The complete listing, repeated precisely, must form the answer.

+++
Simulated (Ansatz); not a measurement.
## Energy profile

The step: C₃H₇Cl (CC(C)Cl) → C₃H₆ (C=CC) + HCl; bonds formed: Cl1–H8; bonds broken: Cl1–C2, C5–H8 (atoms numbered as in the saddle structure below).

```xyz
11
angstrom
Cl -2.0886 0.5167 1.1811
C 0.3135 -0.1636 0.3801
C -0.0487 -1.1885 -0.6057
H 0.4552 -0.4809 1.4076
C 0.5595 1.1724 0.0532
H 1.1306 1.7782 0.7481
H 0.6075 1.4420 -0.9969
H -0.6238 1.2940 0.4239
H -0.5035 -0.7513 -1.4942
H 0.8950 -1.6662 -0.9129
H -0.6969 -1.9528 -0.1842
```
+++

Problem solution:
Simulated (Ansatz); not a measurement.
## Energy profile

The step: C₃H₇Cl (CC(C)Cl) → C₃H₆ (C=CC) + HCl; bonds formed: Cl1–H8; bonds broken: Cl1–C2, C5–H8 (atoms numbered as in the saddle structure below).

```xyz
11
angstrom
Cl -2.0886 0.5167 1.1811
C 0.3135 -0.1636 0.3801
C -0.0487 -1.1885 -0.6057
H 0.4552 -0.4809 1.4076
C 0.5595 1.1724 0.0532
H 1.1306 1.7782 0.7481
H 0.6075 1.4420 -0.9969
H -0.6238 1.2940 0.4239
H -0.5035 -0.7513 -1.4942
H 0.8950 -1.6662 -0.9129
H -0.6969 -1.9528 -0.1842
```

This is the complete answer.